__Work instruction__
All lines from the first line of the material up to and including the line with "What does the" must be copied exactly, and no others.

○ ○ ○ ○ ○
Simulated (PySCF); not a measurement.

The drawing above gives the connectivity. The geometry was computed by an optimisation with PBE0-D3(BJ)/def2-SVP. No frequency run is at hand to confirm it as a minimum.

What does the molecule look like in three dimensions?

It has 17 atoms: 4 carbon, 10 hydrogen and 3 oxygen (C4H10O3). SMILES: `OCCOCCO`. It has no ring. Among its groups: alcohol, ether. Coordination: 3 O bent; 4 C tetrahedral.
○ ○ ○ ○ ○

__Answer section__
Simulated (PySCF); not a measurement.

The drawing above gives the connectivity. The geometry was computed by an optimisation with PBE0-D3(BJ)/def2-SVP. No frequency run is at hand to confirm it as a minimum.

What does the molecule look like in three dimensions?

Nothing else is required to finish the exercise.